## EXTRACTED RECORDS
· · · ·
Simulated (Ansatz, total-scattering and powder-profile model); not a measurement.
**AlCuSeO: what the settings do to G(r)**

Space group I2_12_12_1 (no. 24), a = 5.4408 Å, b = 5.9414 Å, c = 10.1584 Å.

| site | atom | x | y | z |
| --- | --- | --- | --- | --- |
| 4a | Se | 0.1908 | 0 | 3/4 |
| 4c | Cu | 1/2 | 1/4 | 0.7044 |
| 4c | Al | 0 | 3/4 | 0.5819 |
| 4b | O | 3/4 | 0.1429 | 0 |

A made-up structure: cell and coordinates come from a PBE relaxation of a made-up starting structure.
· · · ·

## WORK REQUEST
Give back all the data exactly as written.

## WRITTEN RESPONSE
Simulated (Ansatz, total-scattering and powder-profile model); not a measurement.
**AlCuSeO: what the settings do to G(r)**

Space group I2_12_12_1 (no. 24), a = 5.4408 Å, b = 5.9414 Å, c = 10.1584 Å.

| site | atom | x | y | z |
| --- | --- | --- | --- | --- |
| 4a | Se | 0.1908 | 0 | 3/4 |
| 4c | Cu | 1/2 | 1/4 | 0.7044 |
| 4c | Al | 0 | 3/4 | 0.5819 |
| 4b | O | 3/4 | 0.1429 | 0 |

A made-up structure: cell and coordinates come from a PBE relaxation of a made-up starting structure.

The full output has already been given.